Work request: Beginning with the first line of the data below, set down each line exactly through the line that contains "C3H3F has 7".

Listed records:
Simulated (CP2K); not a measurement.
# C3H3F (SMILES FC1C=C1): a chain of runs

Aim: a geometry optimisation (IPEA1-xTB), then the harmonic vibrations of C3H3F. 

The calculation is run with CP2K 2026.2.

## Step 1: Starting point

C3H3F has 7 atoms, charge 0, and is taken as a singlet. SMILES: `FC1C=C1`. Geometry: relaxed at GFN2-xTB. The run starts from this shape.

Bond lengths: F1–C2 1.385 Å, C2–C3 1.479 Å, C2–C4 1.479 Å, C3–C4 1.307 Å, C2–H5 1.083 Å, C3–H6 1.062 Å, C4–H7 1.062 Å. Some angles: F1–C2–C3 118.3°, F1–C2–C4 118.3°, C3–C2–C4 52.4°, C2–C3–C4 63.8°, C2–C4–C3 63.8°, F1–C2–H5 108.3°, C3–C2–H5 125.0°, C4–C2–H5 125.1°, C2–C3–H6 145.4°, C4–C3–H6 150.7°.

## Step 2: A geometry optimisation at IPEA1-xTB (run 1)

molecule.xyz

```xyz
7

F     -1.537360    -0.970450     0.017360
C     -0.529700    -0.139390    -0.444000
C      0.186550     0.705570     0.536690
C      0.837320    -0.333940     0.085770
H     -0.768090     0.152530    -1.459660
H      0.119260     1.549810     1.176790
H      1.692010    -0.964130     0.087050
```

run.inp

Written reply:
Simulated (CP2K); not a measurement.
# C3H3F (SMILES FC1C=C1): a chain of runs

Aim: a geometry optimisation (IPEA1-xTB), then the harmonic vibrations of C3H3F. 

The calculation is run with CP2K 2026.2.

## Step 1: Starting point

C3H3F has 7 atoms, charge 0, and is taken as a singlet. SMILES: `FC1C=C1`. Geometry: relaxed at GFN2-xTB. The run starts from this shape.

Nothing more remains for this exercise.